# [Brief]
Return every line below exactly as written.

--------------------

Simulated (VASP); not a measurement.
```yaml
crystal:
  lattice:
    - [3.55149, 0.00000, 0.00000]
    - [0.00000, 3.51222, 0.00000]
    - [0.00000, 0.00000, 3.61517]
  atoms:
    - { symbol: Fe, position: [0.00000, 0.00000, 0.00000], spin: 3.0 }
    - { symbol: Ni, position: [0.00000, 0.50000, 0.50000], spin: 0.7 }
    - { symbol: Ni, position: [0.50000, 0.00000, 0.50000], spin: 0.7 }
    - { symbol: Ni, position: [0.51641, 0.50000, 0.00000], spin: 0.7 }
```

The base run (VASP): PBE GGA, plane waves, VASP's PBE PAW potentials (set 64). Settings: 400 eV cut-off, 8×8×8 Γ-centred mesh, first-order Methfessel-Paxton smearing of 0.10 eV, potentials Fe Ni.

--------------------

# [Task result]
Simulated (VASP); not a measurement.
```yaml
crystal:
  lattice:
    - [3.55149, 0.00000, 0.00000]
    - [0.00000, 3.51222, 0.00000]
    - [0.00000, 0.00000, 3.61517]
  atoms:
    - { symbol: Fe, position: [0.00000, 0.00000, 0.00000], spin: 3.0 }
    - { symbol: Ni, position: [0.00000, 0.50000, 0.50000], spin: 0.7 }
    - { symbol: Ni, position: [0.50000, 0.00000, 0.50000], spin: 0.7 }
    - { symbol: Ni, position: [0.51641, 0.50000, 0.00000], spin: 0.7 }
```

The base run (VASP): PBE GGA, plane waves, VASP's PBE PAW potentials (set 64). Settings: 400 eV cut-off, 8×8×8 Γ-centred mesh, first-order Methfessel-Paxton smearing of 0.10 eV, potentials Fe Ni.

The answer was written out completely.